### Task item
What you return must be every line from the beginning of the data through the line holding "A freely propagating, adiabatic, planar", unchanged.

[Provided material — start]
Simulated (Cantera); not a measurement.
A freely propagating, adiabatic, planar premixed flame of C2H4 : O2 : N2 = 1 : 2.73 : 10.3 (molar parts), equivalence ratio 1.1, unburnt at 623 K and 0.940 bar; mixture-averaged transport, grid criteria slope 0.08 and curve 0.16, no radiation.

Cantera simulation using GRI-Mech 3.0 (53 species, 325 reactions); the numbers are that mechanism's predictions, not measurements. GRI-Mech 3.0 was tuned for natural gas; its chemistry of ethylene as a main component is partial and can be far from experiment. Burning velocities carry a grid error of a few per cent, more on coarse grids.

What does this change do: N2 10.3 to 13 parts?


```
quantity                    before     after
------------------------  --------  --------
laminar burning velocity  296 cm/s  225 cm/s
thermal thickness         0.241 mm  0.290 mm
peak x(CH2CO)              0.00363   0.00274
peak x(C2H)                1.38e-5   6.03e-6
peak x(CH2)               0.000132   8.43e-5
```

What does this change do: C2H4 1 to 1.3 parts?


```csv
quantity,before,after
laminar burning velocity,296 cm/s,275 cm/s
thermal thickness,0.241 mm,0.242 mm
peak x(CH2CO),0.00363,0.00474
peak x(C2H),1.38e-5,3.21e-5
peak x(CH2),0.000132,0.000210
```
[Provided material — finish]

### Exercise result
Simulated (Cantera); not a measurement.
A freely propagating, adiabatic, planar premixed flame of C2H4 : O2 : N2 = 1 : 2.73 : 10.3 (molar parts), equivalence ratio 1.1, unburnt at 623 K and 0.940 bar; mixture-averaged transport, grid criteria slope 0.08 and curve 0.16, no radiation.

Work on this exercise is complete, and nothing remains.